### Assignment
The answer must be the complete listing, copied exactly.

Provided records: Begin
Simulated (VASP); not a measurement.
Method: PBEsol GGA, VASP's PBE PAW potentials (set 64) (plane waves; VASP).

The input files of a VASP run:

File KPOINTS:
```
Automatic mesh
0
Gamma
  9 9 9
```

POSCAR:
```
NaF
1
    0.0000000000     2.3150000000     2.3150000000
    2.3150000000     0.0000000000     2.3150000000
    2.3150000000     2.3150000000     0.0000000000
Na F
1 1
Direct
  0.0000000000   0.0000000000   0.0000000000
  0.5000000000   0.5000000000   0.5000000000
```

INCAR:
Provided records: End

### Your response
Simulated (VASP); not a measurement.
Method: PBEsol GGA, VASP's PBE PAW potentials (set 64) (plane waves; VASP).

The input files of a VASP run:

File KPOINTS:
```
Automatic mesh
0
Gamma
  9 9 9
```

POSCAR:
```
NaF
1
    0.0000000000     2.3150000000     2.3150000000
    2.3150000000     0.0000000000     2.3150000000
    2.3150000000     2.3150000000     0.0000000000
Na F
1 1
Direct
  0.0000000000   0.0000000000   0.0000000000
  0.5000000000   0.5000000000   0.5000000000
```

INCAR:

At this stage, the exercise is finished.